Brief:
Below are several entries. Transcribe exactly those lines that fall from the one with "- Valence electrons: 144" through the one with "- Spin: collinear", end lines included.

Source material:
▶

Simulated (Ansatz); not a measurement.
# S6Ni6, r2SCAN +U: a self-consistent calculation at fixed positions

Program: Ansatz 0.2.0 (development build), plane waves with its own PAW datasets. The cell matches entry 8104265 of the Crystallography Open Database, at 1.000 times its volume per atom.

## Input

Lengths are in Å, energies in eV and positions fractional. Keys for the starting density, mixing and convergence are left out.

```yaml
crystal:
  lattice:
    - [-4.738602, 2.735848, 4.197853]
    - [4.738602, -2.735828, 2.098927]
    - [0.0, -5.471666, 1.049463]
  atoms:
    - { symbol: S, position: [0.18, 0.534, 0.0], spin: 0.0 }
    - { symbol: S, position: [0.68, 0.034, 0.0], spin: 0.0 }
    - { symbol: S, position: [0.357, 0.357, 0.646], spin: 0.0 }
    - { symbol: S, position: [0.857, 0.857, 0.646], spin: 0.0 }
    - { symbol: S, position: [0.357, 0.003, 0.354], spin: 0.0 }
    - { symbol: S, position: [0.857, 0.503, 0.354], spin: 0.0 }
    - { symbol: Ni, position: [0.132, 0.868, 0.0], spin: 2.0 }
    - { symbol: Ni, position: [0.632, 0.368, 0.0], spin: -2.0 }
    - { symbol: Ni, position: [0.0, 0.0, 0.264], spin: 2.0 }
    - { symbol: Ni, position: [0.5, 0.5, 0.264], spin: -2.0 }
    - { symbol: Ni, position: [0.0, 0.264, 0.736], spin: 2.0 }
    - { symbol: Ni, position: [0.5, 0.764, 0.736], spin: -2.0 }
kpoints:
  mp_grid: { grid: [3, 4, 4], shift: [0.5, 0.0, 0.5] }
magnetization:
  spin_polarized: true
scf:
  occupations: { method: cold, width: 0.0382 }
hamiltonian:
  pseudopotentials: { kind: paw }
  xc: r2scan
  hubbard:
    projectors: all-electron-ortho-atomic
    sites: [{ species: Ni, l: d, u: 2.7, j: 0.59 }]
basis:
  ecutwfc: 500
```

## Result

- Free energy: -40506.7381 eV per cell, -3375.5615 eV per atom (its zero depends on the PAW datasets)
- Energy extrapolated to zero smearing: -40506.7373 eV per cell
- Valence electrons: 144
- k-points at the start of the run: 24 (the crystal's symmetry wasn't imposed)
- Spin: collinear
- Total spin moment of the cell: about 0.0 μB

◀

Written answer:
- Valence electrons: 144
- k-points at the start of the run: 24 (the crystal's symmetry wasn't imposed)
- Spin: collinear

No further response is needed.